Work item
Below are records; reproduce exactly the lines from the one that has "GTH-PADE-q4; TZVP-MOLOPT-PBE-GTH basis" through the one that has "0.4055 | 61.67 |", ends included, and nothing more.

>>

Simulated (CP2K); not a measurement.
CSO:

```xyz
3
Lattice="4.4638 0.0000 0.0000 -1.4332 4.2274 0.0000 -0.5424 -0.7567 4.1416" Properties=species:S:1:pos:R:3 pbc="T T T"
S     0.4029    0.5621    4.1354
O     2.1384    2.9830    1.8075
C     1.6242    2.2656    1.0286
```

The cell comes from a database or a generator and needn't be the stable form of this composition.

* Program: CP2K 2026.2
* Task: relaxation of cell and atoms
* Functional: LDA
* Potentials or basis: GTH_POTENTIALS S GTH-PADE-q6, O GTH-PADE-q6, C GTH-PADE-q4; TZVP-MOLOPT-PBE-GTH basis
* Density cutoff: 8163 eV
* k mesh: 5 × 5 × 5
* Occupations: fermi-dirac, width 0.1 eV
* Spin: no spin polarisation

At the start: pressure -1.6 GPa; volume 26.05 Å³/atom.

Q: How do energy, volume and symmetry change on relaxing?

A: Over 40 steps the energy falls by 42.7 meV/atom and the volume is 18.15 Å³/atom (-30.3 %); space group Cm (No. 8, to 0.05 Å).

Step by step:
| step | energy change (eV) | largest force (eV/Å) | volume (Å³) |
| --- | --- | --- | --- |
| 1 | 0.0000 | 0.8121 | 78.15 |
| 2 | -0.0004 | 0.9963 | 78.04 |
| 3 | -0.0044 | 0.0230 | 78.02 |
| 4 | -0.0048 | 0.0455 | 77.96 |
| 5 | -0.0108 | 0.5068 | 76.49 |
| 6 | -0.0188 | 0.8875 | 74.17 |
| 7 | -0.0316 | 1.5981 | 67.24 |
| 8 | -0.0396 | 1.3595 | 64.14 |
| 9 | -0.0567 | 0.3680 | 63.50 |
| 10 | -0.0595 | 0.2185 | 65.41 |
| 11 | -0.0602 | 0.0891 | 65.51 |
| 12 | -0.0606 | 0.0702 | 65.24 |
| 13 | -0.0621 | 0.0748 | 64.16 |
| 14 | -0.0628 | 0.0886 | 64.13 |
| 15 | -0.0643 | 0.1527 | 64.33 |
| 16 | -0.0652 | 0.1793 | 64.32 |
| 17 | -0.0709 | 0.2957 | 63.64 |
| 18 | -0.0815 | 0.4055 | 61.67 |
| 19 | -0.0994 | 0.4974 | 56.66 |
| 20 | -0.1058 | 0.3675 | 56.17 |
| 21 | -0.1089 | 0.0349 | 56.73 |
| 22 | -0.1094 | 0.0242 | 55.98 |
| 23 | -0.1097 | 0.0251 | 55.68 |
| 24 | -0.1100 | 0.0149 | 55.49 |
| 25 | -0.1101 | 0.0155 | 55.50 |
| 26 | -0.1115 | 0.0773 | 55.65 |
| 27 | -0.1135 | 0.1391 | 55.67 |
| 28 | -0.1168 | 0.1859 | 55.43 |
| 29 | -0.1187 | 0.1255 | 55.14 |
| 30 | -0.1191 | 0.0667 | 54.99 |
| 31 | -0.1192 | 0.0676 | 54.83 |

<<

Problem solution
* Potentials or basis: GTH_POTENTIALS S GTH-PADE-q6, O GTH-PADE-q6, C GTH-PADE-q4; TZVP-MOLOPT-PBE-GTH basis
* Density cutoff: 8163 eV
* k mesh: 5 × 5 × 5
* Occupations: fermi-dirac, width 0.1 eV
* Spin: no spin polarisation

At the start: pressure -1.6 GPa; volume 26.05 Å³/atom.

Q: How do energy, volume and symmetry change on relaxing?

A: Over 40 steps the energy falls by 42.7 meV/atom and the volume is 18.15 Å³/atom (-30.3 %); space group Cm (No. 8, to 0.05 Å).

Step by step:
| step | energy change (eV) | largest force (eV/Å) | volume (Å³) |
| --- | --- | --- | --- |
| 1 | 0.0000 | 0.8121 | 78.15 |
| 2 | -0.0004 | 0.9963 | 78.04 |
| 3 | -0.0044 | 0.0230 | 78.02 |
| 4 | -0.0048 | 0.0455 | 77.96 |
| 5 | -0.0108 | 0.5068 | 76.49 |
| 6 | -0.0188 | 0.8875 | 74.17 |
| 7 | -0.0316 | 1.5981 | 67.24 |
| 8 | -0.0396 | 1.3595 | 64.14 |
| 9 | -0.0567 | 0.3680 | 63.50 |
| 10 | -0.0595 | 0.2185 | 65.41 |
| 11 | -0.0602 | 0.0891 | 65.51 |
| 12 | -0.0606 | 0.0702 | 65.24 |
| 13 | -0.0621 | 0.0748 | 64.16 |
| 14 | -0.0628 | 0.0886 | 64.13 |
| 15 | -0.0643 | 0.1527 | 64.33 |
| 16 | -0.0652 | 0.1793 | 64.32 |
| 17 | -0.0709 | 0.2957 | 63.64 |
| 18 | -0.0815 | 0.4055 | 61.67 |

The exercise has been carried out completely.